• [Excerpted data]:
[Start of Attachment]

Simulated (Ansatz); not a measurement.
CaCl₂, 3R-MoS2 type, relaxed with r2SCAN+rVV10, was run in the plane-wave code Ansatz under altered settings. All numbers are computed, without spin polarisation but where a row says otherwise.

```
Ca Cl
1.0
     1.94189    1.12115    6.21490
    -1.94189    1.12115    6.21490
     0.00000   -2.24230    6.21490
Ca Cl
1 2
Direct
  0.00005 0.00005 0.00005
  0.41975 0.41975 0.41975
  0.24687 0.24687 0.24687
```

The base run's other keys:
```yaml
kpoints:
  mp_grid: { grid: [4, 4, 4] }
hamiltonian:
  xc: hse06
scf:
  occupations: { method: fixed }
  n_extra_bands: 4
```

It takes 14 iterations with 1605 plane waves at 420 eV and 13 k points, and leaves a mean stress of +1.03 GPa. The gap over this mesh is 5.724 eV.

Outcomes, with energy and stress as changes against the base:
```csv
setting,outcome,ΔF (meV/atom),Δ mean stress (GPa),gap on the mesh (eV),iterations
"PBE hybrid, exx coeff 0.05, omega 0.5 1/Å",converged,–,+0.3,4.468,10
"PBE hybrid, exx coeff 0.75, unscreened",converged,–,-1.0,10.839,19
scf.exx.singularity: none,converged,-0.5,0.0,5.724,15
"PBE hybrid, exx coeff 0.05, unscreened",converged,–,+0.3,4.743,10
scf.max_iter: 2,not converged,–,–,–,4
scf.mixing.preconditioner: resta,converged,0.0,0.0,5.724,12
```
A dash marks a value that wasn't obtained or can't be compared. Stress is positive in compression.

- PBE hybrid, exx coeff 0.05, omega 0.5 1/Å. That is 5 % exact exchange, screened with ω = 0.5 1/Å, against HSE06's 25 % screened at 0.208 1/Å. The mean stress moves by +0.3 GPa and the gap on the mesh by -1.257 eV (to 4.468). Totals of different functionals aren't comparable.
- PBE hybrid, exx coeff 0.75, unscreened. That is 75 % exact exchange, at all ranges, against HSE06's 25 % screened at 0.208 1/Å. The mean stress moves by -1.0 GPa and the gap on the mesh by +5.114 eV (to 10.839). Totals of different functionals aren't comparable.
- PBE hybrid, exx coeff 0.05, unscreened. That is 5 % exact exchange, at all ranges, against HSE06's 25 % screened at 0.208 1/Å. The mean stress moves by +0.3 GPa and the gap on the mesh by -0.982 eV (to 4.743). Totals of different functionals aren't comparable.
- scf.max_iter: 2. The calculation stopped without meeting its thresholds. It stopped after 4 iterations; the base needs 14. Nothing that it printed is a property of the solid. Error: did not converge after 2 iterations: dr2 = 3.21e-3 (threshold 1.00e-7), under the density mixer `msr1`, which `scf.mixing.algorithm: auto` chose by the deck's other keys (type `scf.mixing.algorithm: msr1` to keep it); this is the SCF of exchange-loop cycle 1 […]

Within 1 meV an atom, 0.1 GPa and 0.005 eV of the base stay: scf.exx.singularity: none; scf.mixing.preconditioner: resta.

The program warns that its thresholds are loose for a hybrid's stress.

[End of Attachment]

• [Exercise]:
Could you output, exactly and with nothing else, the lines from the start of the records through the line containing "A dash marks"?

• [Response area]:
Simulated (Ansatz); not a measurement.
CaCl₂, 3R-MoS2 type, relaxed with r2SCAN+rVV10, was run in the plane-wave code Ansatz under altered settings. All numbers are computed, without spin polarisation but where a row says otherwise.

```
Ca Cl
1.0
     1.94189    1.12115    6.21490
    -1.94189    1.12115    6.21490
     0.00000   -2.24230    6.21490
Ca Cl
1 2
Direct
  0.00005 0.00005 0.00005
  0.41975 0.41975 0.41975
  0.24687 0.24687 0.24687
```

The base run's other keys:
```yaml
kpoints:
  mp_grid: { grid: [4, 4, 4] }
hamiltonian:
  xc: hse06
scf:
  occupations: { method: fixed }
  n_extra_bands: 4
```

It takes 14 iterations with 1605 plane waves at 420 eV and 13 k points, and leaves a mean stress of +1.03 GPa. The gap over this mesh is 5.724 eV.

Outcomes, with energy and stress as changes against the base:
```csv
setting,outcome,ΔF (meV/atom),Δ mean stress (GPa),gap on the mesh (eV),iterations
"PBE hybrid, exx coeff 0.05, omega 0.5 1/Å",converged,–,+0.3,4.468,10
"PBE hybrid, exx coeff 0.75, unscreened",converged,–,-1.0,10.839,19
scf.exx.singularity: none,converged,-0.5,0.0,5.724,15
"PBE hybrid, exx coeff 0.05, unscreened",converged,–,+0.3,4.743,10
scf.max_iter: 2,not converged,–,–,–,4
scf.mixing.preconditioner: resta,converged,0.0,0.0,5.724,12
```
A dash marks a value that wasn't obtained or can't be compared. Stress is positive in compression.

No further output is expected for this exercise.